[ACTION ITEM]:
Once you find the line with "CH7AlSi: 10 atoms, total" in the data that follows, repeat it and every line after it exactly, through the line with "## 2. Energy".

[GIVEN INFORMATION]:
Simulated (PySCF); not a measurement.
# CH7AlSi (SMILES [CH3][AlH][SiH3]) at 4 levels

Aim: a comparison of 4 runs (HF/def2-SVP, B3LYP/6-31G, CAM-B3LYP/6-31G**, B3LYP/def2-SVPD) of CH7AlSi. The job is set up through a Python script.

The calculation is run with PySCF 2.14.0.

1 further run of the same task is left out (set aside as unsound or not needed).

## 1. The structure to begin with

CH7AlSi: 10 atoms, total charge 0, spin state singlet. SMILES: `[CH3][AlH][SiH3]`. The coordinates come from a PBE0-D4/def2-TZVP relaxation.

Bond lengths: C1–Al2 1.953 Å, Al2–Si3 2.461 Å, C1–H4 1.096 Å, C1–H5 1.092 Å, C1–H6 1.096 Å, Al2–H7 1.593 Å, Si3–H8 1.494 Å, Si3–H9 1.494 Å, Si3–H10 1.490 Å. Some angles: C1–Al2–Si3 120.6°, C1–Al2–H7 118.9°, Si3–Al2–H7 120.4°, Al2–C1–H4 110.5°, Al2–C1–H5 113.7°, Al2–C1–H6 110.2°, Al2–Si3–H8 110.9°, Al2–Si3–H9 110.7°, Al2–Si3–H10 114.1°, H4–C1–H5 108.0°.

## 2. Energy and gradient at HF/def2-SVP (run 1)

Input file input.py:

[EXERCISE RESULT]:
CH7AlSi: 10 atoms, total charge 0, spin state singlet. SMILES: `[CH3][AlH][SiH3]`. The coordinates come from a PBE0-D4/def2-TZVP relaxation.

Bond lengths: C1–Al2 1.953 Å, Al2–Si3 2.461 Å, C1–H4 1.096 Å, C1–H5 1.092 Å, C1–H6 1.096 Å, Al2–H7 1.593 Å, Si3–H8 1.494 Å, Si3–H9 1.494 Å, Si3–H10 1.490 Å. Some angles: C1–Al2–Si3 120.6°, C1–Al2–H7 118.9°, Si3–Al2–H7 120.4°, Al2–C1–H4 110.5°, Al2–C1–H5 113.7°, Al2–C1–H6 110.2°, Al2–Si3–H8 110.9°, Al2–Si3–H9 110.7°, Al2–Si3–H10 114.1°, H4–C1–H5 108.0°.

## 2. Energy and gradient at HF/def2-SVP (run 1)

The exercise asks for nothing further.